**Stored data:**
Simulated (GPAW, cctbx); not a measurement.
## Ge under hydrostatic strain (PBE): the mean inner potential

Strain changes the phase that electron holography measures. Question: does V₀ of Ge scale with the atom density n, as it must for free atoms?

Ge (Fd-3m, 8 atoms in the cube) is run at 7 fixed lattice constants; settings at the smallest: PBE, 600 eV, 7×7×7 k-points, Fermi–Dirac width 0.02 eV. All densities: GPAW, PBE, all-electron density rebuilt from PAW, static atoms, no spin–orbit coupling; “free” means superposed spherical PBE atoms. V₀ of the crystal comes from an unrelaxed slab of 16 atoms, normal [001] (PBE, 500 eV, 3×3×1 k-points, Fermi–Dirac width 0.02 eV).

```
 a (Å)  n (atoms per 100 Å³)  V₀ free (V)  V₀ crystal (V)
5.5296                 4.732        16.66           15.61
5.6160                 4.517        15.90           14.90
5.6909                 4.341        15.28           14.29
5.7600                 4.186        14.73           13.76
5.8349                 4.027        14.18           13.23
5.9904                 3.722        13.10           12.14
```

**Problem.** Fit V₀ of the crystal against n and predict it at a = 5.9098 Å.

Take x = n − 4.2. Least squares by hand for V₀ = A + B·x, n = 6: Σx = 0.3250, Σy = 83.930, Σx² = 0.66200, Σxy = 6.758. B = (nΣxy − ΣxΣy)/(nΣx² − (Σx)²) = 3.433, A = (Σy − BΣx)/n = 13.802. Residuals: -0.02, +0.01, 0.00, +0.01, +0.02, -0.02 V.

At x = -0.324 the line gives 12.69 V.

**Work instruction:**
Line by line, repeat the material precisely.

**Your solution:**
Simulated (GPAW, cctbx); not a measurement.
## Ge under hydrostatic strain (PBE): the mean inner potential

Strain changes the phase that electron holography measures. Question: does V₀ of Ge scale with the atom density n, as it must for free atoms?

Ge (Fd-3m, 8 atoms in the cube) is run at 7 fixed lattice constants; settings at the smallest: PBE, 600 eV, 7×7×7 k-points, Fermi–Dirac width 0.02 eV. All densities: GPAW, PBE, all-electron density rebuilt from PAW, static atoms, no spin–orbit coupling; “free” means superposed spherical PBE atoms. V₀ of the crystal comes from an unrelaxed slab of 16 atoms, normal [001] (PBE, 500 eV, 3×3×1 k-points, Fermi–Dirac width 0.02 eV).

```
 a (Å)  n (atoms per 100 Å³)  V₀ free (V)  V₀ crystal (V)
5.5296                 4.732        16.66           15.61
5.6160                 4.517        15.90           14.90
5.6909                 4.341        15.28           14.29
5.7600                 4.186        14.73           13.76
5.8349                 4.027        14.18           13.23
5.9904                 3.722        13.10           12.14
```

**Problem.** Fit V₀ of the crystal against n and predict it at a = 5.9098 Å.

Take x = n − 4.2. Least squares by hand for V₀ = A + B·x, n = 6: Σx = 0.3250, Σy = 83.930, Σx² = 0.66200, Σxy = 6.758. B = (nΣxy − ΣxΣy)/(nΣx² − (Σx)²) = 3.433, A = (Σy − BΣx)/n = 13.802. Residuals: -0.02, +0.01, 0.00, +0.01, +0.02, -0.02 V.

At x = -0.324 the line gives 12.69 V.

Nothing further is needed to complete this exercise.